● REQUIREMENT:
Exactly as written, retype all of the records that come next.

==== RECORDED DATA

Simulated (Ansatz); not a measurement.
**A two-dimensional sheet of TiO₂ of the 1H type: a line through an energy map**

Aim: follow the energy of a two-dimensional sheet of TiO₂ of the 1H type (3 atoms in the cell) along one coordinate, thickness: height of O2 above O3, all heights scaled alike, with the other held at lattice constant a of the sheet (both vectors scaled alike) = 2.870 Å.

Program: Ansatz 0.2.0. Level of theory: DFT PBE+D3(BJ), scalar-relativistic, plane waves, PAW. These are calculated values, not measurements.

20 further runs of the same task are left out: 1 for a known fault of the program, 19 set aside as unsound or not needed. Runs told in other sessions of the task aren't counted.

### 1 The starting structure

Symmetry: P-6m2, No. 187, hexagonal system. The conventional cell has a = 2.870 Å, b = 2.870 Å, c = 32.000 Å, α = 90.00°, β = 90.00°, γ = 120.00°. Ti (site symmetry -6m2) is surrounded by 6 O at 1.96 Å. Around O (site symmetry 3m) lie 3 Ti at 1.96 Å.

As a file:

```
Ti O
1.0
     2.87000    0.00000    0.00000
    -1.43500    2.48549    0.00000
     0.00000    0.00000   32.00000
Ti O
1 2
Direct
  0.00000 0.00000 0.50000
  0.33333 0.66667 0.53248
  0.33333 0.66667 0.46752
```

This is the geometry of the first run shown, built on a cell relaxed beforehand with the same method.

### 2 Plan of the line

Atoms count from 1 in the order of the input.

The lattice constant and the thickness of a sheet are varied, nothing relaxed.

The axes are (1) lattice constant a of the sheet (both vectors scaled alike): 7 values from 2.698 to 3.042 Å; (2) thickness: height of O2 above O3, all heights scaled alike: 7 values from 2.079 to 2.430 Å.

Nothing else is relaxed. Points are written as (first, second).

========

● ANSWER SECTION:
Simulated (Ansatz); not a measurement.
**A two-dimensional sheet of TiO₂ of the 1H type: a line through an energy map**

Aim: follow the energy of a two-dimensional sheet of TiO₂ of the 1H type (3 atoms in the cell) along one coordinate, thickness: height of O2 above O3, all heights scaled alike, with the other held at lattice constant a of the sheet (both vectors scaled alike) = 2.870 Å.

Program: Ansatz 0.2.0. Level of theory: DFT PBE+D3(BJ), scalar-relativistic, plane waves, PAW. These are calculated values, not measurements.

20 further runs of the same task are left out: 1 for a known fault of the program, 19 set aside as unsound or not needed. Runs told in other sessions of the task aren't counted.

### 1 The starting structure

Symmetry: P-6m2, No. 187, hexagonal system. The conventional cell has a = 2.870 Å, b = 2.870 Å, c = 32.000 Å, α = 90.00°, β = 90.00°, γ = 120.00°. Ti (site symmetry -6m2) is surrounded by 6 O at 1.96 Å. Around O (site symmetry 3m) lie 3 Ti at 1.96 Å.

As a file:

```
Ti O
1.0
     2.87000    0.00000    0.00000
    -1.43500    2.48549    0.00000
     0.00000    0.00000   32.00000
Ti O
1 2
Direct
  0.00000 0.00000 0.50000
  0.33333 0.66667 0.53248
  0.33333 0.66667 0.46752
```

This is the geometry of the first run shown, built on a cell relaxed beforehand with the same method.

### 2 Plan of the line

Atoms count from 1 in the order of the input.

The lattice constant and the thickness of a sheet are varied, nothing relaxed.

The axes are (1) lattice constant a of the sheet (both vectors scaled alike): 7 values from 2.698 to 3.042 Å; (2) thickness: height of O2 above O3, all heights scaled alike: 7 values from 2.079 to 2.430 Å.

Nothing else is relaxed. Points are written as (first, second).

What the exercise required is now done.